WORK INSTRUCTION -> Return the data below exactly, stopping after the line with "The cell and".

GIVEN ENTRIES ->
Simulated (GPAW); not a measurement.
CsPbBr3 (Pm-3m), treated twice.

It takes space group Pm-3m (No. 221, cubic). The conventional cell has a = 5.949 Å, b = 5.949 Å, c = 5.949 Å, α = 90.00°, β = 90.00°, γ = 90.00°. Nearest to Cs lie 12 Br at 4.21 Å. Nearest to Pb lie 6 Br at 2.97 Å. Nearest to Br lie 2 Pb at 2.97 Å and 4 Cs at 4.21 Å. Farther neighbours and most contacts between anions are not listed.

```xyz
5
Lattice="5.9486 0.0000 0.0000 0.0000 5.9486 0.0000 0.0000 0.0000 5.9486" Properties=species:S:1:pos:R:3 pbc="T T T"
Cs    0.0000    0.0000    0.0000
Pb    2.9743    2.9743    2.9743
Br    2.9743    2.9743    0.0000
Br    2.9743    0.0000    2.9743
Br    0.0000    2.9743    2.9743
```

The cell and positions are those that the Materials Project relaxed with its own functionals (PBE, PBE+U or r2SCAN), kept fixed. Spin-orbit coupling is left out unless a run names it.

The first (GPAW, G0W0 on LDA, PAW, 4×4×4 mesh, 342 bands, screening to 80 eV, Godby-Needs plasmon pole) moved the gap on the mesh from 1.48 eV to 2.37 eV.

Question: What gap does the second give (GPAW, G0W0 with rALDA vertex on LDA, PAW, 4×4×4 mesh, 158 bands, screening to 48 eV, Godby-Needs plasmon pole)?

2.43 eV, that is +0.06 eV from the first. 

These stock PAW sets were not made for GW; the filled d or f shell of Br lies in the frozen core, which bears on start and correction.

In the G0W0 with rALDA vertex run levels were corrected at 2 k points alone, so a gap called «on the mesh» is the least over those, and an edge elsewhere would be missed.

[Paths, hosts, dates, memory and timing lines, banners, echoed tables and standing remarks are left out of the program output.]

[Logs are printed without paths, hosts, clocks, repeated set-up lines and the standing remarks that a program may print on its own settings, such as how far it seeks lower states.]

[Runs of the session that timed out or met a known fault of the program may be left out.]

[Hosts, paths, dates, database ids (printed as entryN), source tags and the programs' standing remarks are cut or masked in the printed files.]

TASK OUTPUT ->
Simulated (GPAW); not a measurement.
CsPbBr3 (Pm-3m), treated twice.

It takes space group Pm-3m (No. 221, cubic). The conventional cell has a = 5.949 Å, b = 5.949 Å, c = 5.949 Å, α = 90.00°, β = 90.00°, γ = 90.00°. Nearest to Cs lie 12 Br at 4.21 Å. Nearest to Pb lie 6 Br at 2.97 Å. Nearest to Br lie 2 Pb at 2.97 Å and 4 Cs at 4.21 Å. Farther neighbours and most contacts between anions are not listed.

```xyz
5
Lattice="5.9486 0.0000 0.0000 0.0000 5.9486 0.0000 0.0000 0.0000 5.9486" Properties=species:S:1:pos:R:3 pbc="T T T"
Cs    0.0000    0.0000    0.0000
Pb    2.9743    2.9743    2.9743
Br    2.9743    2.9743    0.0000
Br    2.9743    0.0000    2.9743
Br    0.0000    2.9743    2.9743
```

The cell and positions are those that the Materials Project relaxed with its own functionals (PBE, PBE+U or r2SCAN), kept fixed. Spin-orbit coupling is left out unless a run names it.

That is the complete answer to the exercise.